[Activity] Would you give the entries below again, precisely as they are written?

▬▬▬▬▬▬▬▬▬▬
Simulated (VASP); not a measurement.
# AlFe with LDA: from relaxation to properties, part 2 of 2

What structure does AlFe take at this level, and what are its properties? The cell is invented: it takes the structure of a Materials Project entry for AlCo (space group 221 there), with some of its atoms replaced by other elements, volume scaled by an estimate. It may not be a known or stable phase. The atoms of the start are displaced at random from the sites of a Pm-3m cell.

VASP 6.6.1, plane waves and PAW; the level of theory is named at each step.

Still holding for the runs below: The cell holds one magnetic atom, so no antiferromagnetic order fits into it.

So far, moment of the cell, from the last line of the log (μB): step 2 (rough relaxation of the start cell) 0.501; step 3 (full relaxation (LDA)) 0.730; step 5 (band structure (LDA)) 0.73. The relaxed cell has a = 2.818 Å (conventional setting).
▬▬▬▬▬▬▬▬▬▬

[Expected answer]
Simulated (VASP); not a measurement.
# AlFe with LDA: from relaxation to properties, part 2 of 2

What structure does AlFe take at this level, and what are its properties? The cell is invented: it takes the structure of a Materials Project entry for AlCo (space group 221 there), with some of its atoms replaced by other elements, volume scaled by an estimate. It may not be a known or stable phase. The atoms of the start are displaced at random from the sites of a Pm-3m cell.

VASP 6.6.1, plane waves and PAW; the level of theory is named at each step.

Still holding for the runs below: The cell holds one magnetic atom, so no antiferromagnetic order fits into it.

So far, moment of the cell, from the last line of the log (μB): step 2 (rough relaxation of the start cell) 0.501; step 3 (full relaxation (LDA)) 0.730; step 5 (band structure (LDA)) 0.73. The relaxed cell has a = 2.818 Å (conventional setting).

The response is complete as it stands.